[RECORDED DATA — start]
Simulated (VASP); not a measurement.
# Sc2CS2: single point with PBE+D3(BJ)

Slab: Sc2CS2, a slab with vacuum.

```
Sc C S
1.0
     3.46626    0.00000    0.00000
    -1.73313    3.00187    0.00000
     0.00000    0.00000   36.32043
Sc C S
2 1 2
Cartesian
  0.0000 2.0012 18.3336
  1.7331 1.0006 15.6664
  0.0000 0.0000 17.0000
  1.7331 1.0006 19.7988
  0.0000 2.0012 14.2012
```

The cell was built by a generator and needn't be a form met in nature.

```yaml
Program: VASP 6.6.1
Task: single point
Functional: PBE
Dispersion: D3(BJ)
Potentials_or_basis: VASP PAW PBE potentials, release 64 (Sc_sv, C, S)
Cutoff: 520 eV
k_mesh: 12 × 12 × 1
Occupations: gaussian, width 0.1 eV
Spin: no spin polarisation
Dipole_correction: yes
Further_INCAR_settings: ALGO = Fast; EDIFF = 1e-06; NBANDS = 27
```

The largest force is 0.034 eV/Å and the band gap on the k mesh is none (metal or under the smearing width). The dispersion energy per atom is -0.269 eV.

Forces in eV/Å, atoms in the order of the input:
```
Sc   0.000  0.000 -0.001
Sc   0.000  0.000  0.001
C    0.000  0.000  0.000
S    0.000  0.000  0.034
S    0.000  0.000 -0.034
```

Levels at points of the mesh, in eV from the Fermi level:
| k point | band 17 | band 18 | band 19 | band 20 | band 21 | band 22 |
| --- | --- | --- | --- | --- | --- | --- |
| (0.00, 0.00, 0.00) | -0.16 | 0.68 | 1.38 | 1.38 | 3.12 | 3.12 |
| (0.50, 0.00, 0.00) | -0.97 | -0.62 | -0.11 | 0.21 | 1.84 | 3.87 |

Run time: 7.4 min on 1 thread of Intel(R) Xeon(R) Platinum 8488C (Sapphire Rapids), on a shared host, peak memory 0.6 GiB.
[RECORDED DATA — finish]

REQUIREMENT :: Starting with the first line of the listing, output each line exactly until you have included the one containing "The largest force".

TASK RESPONSE ::
Simulated (VASP); not a measurement.
# Sc2CS2: single point with PBE+D3(BJ)

Slab: Sc2CS2, a slab with vacuum.

```
Sc C S
1.0
     3.46626    0.00000    0.00000
    -1.73313    3.00187    0.00000
     0.00000    0.00000   36.32043
Sc C S
2 1 2
Cartesian
  0.0000 2.0012 18.3336
  1.7331 1.0006 15.6664
  0.0000 0.0000 17.0000
  1.7331 1.0006 19.7988
  0.0000 2.0012 14.2012
```

The cell was built by a generator and needn't be a form met in nature.

```yaml
Program: VASP 6.6.1
Task: single point
Functional: PBE
Dispersion: D3(BJ)
Potentials_or_basis: VASP PAW PBE potentials, release 64 (Sc_sv, C, S)
Cutoff: 520 eV
k_mesh: 12 × 12 × 1
Occupations: gaussian, width 0.1 eV
Spin: no spin polarisation
Dipole_correction: yes
Further_INCAR_settings: ALGO = Fast; EDIFF = 1e-06; NBANDS = 27
```

The largest force is 0.034 eV/Å and the band gap on the k mesh is none (metal or under the smearing width). The dispersion energy per atom is -0.269 eV.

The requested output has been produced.